Set down the entries exactly. No line may differ from its source.

———
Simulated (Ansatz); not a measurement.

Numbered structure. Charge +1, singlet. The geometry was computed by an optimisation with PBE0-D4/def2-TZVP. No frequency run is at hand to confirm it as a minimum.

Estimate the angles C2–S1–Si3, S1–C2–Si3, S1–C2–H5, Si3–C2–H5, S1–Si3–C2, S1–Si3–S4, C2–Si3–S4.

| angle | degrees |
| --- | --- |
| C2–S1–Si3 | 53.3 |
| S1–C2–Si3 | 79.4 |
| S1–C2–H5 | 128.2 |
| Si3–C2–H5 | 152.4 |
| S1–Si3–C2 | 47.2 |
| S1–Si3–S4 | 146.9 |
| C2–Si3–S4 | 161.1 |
———

Answer section:
Simulated (Ansatz); not a measurement.

Numbered structure. Charge +1, singlet. The geometry was computed by an optimisation with PBE0-D4/def2-TZVP. No frequency run is at hand to confirm it as a minimum.

Estimate the angles C2–S1–Si3, S1–C2–Si3, S1–C2–H5, Si3–C2–H5, S1–Si3–C2, S1–Si3–S4, C2–Si3–S4.

| angle | degrees |
| --- | --- |
| C2–S1–Si3 | 53.3 |
| S1–C2–Si3 | 79.4 |
| S1–C2–H5 | 128.2 |
| Si3–C2–H5 | 152.4 |
| S1–Si3–C2 | 47.2 |
| S1–Si3–S4 | 146.9 |
| C2–Si3–S4 | 161.1 |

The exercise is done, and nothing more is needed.